⟨
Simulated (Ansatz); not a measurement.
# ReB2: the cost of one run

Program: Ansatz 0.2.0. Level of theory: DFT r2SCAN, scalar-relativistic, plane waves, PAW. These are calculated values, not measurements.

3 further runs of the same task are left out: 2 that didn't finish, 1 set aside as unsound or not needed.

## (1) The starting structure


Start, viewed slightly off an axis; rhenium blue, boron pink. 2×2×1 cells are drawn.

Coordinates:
⟩

# Task item:
Write out every entry above exactly as given.

# Task answer:
Simulated (Ansatz); not a measurement.
# ReB2: the cost of one run

Program: Ansatz 0.2.0. Level of theory: DFT r2SCAN, scalar-relativistic, plane waves, PAW. These are calculated values, not measurements.

3 further runs of the same task are left out: 2 that didn't finish, 1 set aside as unsound or not needed.

## (1) The starting structure


Start, viewed slightly off an axis; rhenium blue, boron pink. 2×2×1 cells are drawn.

Coordinates:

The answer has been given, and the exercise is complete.